##############################

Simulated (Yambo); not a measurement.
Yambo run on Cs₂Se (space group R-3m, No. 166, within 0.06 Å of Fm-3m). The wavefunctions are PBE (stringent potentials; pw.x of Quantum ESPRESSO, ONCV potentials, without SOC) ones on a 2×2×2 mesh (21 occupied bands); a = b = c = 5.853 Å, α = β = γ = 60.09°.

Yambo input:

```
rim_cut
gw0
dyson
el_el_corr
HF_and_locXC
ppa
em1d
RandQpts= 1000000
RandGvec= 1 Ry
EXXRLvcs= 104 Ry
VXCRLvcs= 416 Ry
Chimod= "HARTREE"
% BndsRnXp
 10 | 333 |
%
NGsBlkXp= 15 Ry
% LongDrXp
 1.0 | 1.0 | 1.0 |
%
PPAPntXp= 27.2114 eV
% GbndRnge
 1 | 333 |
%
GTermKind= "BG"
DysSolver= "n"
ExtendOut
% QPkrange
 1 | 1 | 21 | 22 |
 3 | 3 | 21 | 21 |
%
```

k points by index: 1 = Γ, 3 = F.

##############################

Copy every record again, keeping each word unchanged.

Simulated (Yambo); not a measurement.
Yambo run on Cs₂Se (space group R-3m, No. 166, within 0.06 Å of Fm-3m). The wavefunctions are PBE (stringent potentials; pw.x of Quantum ESPRESSO, ONCV potentials, without SOC) ones on a 2×2×2 mesh (21 occupied bands); a = b = c = 5.853 Å, α = β = γ = 60.09°.

Yambo input:

```
rim_cut
gw0
dyson
el_el_corr
HF_and_locXC
ppa
em1d
RandQpts= 1000000
RandGvec= 1 Ry
EXXRLvcs= 104 Ry
VXCRLvcs= 416 Ry
Chimod= "HARTREE"
% BndsRnXp
 10 | 333 |
%
NGsBlkXp= 15 Ry
% LongDrXp
 1.0 | 1.0 | 1.0 |
%
PPAPntXp= 27.2114 eV
% GbndRnge
 1 | 333 |
%
GTermKind= "BG"
DysSolver= "n"
ExtendOut
% QPkrange
 1 | 1 | 21 | 22 |
 3 | 3 | 21 | 21 |
%
```

k points by index: 1 = Γ, 3 = F.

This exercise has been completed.